[[ GIVEN DATA open ]]
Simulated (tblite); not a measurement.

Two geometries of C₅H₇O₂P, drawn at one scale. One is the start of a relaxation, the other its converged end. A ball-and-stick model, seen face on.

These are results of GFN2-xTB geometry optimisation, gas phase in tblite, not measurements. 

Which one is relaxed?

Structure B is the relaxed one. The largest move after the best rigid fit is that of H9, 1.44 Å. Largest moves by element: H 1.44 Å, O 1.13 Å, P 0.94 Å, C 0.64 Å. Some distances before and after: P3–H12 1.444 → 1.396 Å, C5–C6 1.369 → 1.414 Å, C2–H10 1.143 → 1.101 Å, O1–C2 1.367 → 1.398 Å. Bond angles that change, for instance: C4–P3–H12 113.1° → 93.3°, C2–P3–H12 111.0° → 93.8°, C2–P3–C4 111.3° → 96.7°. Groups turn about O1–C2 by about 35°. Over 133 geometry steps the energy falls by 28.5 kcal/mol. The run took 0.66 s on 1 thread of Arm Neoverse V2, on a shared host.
[[ GIVEN DATA closed ]]

Retype only this portion of the data above: the line containing "Two geometries of", the line containing "Which one is relaxed?", and all lines between them, exactly.

# WRITTEN REPLY
Two geometries of C₅H₇O₂P, drawn at one scale. One is the start of a relaxation, the other its converged end. A ball-and-stick model, seen face on.

These are results of GFN2-xTB geometry optimisation, gas phase in tblite, not measurements. 

Which one is relaxed?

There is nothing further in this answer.